* _Required action_:
The lines from the start of the data through the line with "Two-dimensional scan of" are to be returned verbatim; all later lines are to be omitted.

BEGIN Dataset

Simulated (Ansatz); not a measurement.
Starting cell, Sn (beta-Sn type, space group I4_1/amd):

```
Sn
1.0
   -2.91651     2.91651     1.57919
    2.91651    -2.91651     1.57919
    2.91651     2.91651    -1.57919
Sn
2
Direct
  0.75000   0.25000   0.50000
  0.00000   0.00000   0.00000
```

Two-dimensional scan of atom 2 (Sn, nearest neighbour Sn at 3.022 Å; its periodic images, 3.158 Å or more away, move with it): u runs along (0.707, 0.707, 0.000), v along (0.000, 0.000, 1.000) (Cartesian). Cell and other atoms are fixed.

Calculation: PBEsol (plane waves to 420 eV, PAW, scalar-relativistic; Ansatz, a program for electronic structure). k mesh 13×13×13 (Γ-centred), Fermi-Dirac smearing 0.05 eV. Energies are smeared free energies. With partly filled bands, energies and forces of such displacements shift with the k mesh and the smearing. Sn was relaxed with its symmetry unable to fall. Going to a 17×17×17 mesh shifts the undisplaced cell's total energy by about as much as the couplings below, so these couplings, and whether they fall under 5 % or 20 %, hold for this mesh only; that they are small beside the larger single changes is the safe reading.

END Dataset

* _Exercise output_:
Simulated (Ansatz); not a measurement.
Starting cell, Sn (beta-Sn type, space group I4_1/amd):

```
Sn
1.0
   -2.91651     2.91651     1.57919
    2.91651    -2.91651     1.57919
    2.91651     2.91651    -1.57919
Sn
2
Direct
  0.75000   0.25000   0.50000
  0.00000   0.00000   0.00000
```

Two-dimensional scan of atom 2 (Sn, nearest neighbour Sn at 3.022 Å; its periodic images, 3.158 Å or more away, move with it): u runs along (0.707, 0.707, 0.000), v along (0.000, 0.000, 1.000) (Cartesian). Cell and other atoms are fixed.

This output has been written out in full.